EXERCISE
Retype the records below exactly as they appear.

-------- PROVIDED RECORDS --------
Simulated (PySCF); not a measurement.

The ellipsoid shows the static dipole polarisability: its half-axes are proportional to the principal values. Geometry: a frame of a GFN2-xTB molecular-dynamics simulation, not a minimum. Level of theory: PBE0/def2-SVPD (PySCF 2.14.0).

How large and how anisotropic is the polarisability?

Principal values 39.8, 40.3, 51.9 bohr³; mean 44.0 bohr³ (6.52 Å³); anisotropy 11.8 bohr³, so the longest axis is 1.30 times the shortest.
--------

TASK RESULT
Simulated (PySCF); not a measurement.

The ellipsoid shows the static dipole polarisability: its half-axes are proportional to the principal values. Geometry: a frame of a GFN2-xTB molecular-dynamics simulation, not a minimum. Level of theory: PBE0/def2-SVPD (PySCF 2.14.0).

How large and how anisotropic is the polarisability?

Principal values 39.8, 40.3, 51.9 bohr³; mean 44.0 bohr³ (6.52 Å³); anisotropy 11.8 bohr³, so the longest axis is 1.30 times the shortest.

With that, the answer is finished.